▬▬▬▬▬▬
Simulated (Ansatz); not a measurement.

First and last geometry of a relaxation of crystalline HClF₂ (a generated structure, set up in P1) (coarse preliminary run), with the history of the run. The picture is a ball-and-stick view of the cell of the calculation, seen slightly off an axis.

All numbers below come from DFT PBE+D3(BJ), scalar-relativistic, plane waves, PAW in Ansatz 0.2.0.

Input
▬▬▬▬▬▬

Required action
From the first line of the data above to the line containing "All numbers below", repeat everything exactly and add nothing.

Your solution
Simulated (Ansatz); not a measurement.

First and last geometry of a relaxation of crystalline HClF₂ (a generated structure, set up in P1) (coarse preliminary run), with the history of the run. The picture is a ball-and-stick view of the cell of the calculation, seen slightly off an axis.

All numbers below come from DFT PBE+D3(BJ), scalar-relativistic, plane waves, PAW in Ansatz 0.2.0.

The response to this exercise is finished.